- _Work order_
Give back exactly the lines that run from the beginning of the entries to the line containing "Computed, not measured;", both included, and nothing else.

◆ ◆ ◆ ◆ ◆ ◆ ◆

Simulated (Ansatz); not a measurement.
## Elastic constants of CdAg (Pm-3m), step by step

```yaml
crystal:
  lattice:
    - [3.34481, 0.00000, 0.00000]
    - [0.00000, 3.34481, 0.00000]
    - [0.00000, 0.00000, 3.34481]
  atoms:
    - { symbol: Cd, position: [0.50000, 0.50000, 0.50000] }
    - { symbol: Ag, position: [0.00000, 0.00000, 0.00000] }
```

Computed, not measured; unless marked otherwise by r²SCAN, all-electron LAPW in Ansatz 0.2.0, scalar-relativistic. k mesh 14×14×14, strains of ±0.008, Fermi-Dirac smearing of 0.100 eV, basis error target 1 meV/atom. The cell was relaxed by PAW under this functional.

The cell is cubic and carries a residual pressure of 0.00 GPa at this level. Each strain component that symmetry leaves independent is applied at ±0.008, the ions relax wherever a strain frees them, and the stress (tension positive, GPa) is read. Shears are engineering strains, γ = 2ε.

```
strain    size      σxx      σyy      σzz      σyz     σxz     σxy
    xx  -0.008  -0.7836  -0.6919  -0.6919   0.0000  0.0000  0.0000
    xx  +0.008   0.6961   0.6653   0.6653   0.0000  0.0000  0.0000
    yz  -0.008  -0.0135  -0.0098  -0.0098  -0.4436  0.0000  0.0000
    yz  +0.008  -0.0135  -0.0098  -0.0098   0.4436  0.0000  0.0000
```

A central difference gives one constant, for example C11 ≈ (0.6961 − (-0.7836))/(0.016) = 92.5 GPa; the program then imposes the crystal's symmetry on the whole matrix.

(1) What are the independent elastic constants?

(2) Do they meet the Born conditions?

◆ ◆ ◆ ◆ ◆ ◆ ◆

- _Worked solution_
Simulated (Ansatz); not a measurement.
## Elastic constants of CdAg (Pm-3m), step by step

```yaml
crystal:
  lattice:
    - [3.34481, 0.00000, 0.00000]
    - [0.00000, 3.34481, 0.00000]
    - [0.00000, 0.00000, 3.34481]
  atoms:
    - { symbol: Cd, position: [0.50000, 0.50000, 0.50000] }
    - { symbol: Ag, position: [0.00000, 0.00000, 0.00000] }
```

Computed, not measured; unless marked otherwise by r²SCAN, all-electron LAPW in Ansatz 0.2.0, scalar-relativistic. k mesh 14×14×14, strains of ±0.008, Fermi-Dirac smearing of 0.100 eV, basis error target 1 meV/atom. The cell was relaxed by PAW under this functional.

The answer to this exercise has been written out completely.